● Supplied material
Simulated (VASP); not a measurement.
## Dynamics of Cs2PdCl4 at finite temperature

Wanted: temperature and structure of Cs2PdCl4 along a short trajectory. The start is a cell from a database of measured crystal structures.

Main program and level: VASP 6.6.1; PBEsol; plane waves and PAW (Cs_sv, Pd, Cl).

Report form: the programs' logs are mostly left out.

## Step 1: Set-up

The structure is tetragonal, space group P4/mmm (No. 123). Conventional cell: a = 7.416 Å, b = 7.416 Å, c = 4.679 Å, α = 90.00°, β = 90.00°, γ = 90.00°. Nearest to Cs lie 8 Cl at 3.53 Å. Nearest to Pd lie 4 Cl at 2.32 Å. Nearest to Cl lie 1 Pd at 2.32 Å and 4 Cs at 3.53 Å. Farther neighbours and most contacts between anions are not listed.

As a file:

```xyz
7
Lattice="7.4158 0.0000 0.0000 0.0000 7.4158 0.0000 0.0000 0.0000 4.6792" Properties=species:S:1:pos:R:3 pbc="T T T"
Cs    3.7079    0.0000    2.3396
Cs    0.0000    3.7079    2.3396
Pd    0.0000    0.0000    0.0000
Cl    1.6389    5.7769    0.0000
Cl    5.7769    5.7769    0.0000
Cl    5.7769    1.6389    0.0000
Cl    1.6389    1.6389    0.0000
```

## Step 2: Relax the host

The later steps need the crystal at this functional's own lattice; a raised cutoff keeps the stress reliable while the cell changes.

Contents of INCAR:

● Required action
Write out the records again, exactly as given.

● Answer area
Simulated (VASP); not a measurement.
## Dynamics of Cs2PdCl4 at finite temperature

Wanted: temperature and structure of Cs2PdCl4 along a short trajectory. The start is a cell from a database of measured crystal structures.

Main program and level: VASP 6.6.1; PBEsol; plane waves and PAW (Cs_sv, Pd, Cl).

Report form: the programs' logs are mostly left out.

## Step 1: Set-up

The structure is tetragonal, space group P4/mmm (No. 123). Conventional cell: a = 7.416 Å, b = 7.416 Å, c = 4.679 Å, α = 90.00°, β = 90.00°, γ = 90.00°. Nearest to Cs lie 8 Cl at 3.53 Å. Nearest to Pd lie 4 Cl at 2.32 Å. Nearest to Cl lie 1 Pd at 2.32 Å and 4 Cs at 3.53 Å. Farther neighbours and most contacts between anions are not listed.

As a file:

```xyz
7
Lattice="7.4158 0.0000 0.0000 0.0000 7.4158 0.0000 0.0000 0.0000 4.6792" Properties=species:S:1:pos:R:3 pbc="T T T"
Cs    3.7079    0.0000    2.3396
Cs    0.0000    3.7079    2.3396
Pd    0.0000    0.0000    0.0000
Cl    1.6389    5.7769    0.0000
Cl    5.7769    5.7769    0.0000
Cl    5.7769    1.6389    0.0000
Cl    1.6389    1.6389    0.0000
```

## Step 2: Relax the host

The later steps need the crystal at this functional's own lattice; a raised cutoff keeps the stress reliable while the cell changes.

Contents of INCAR:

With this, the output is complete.